▸ **Required action**: Give back exactly the lines of the entries below from the line with "Problem. List the" to the line with "Space group P4/mmm", inclusive, and only those.

====

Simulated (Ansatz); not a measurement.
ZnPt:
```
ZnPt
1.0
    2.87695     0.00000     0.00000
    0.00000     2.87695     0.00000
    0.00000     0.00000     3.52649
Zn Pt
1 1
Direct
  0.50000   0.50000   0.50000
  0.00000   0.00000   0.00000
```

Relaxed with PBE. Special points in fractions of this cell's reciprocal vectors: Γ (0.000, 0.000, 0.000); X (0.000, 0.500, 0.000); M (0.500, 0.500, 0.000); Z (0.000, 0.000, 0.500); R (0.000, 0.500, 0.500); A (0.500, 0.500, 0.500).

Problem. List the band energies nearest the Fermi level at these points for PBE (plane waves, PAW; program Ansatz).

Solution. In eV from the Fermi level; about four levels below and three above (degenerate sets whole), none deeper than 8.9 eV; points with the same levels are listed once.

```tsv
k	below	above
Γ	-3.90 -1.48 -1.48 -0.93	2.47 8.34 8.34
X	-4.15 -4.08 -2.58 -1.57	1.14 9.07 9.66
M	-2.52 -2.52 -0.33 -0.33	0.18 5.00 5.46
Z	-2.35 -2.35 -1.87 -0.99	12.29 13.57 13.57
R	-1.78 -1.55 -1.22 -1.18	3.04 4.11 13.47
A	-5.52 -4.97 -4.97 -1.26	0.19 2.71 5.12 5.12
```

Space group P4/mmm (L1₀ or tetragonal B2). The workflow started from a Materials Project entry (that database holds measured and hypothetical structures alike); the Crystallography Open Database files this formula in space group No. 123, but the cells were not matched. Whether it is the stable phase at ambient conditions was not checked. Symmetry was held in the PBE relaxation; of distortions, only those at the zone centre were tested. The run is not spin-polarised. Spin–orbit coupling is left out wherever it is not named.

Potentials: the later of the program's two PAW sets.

====

▸ **Task result**:
Problem. List the band energies nearest the Fermi level at these points for PBE (plane waves, PAW; program Ansatz).

Solution. In eV from the Fermi level; about four levels below and three above (degenerate sets whole), none deeper than 8.9 eV; points with the same levels are listed once.

```tsv
k	below	above
Γ	-3.90 -1.48 -1.48 -0.93	2.47 8.34 8.34
X	-4.15 -4.08 -2.58 -1.57	1.14 9.07 9.66
M	-2.52 -2.52 -0.33 -0.33	0.18 5.00 5.46
Z	-2.35 -2.35 -1.87 -0.99	12.29 13.57 13.57
R	-1.78 -1.55 -1.22 -1.18	3.04 4.11 13.47
A	-5.52 -4.97 -4.97 -1.26	0.19 2.71 5.12 5.12
```

Space group P4/mmm (L1₀ or tetragonal B2). The workflow started from a Materials Project entry (that database holds measured and hypothetical structures alike); the Crystallography Open Database files this formula in space group No. 123, but the cells were not matched. Whether it is the stable phase at ambient conditions was not checked. Symmetry was held in the PBE relaxation; of distortions, only those at the zone centre were tested. The run is not spin-polarised. Spin–orbit coupling is left out wherever it is not named.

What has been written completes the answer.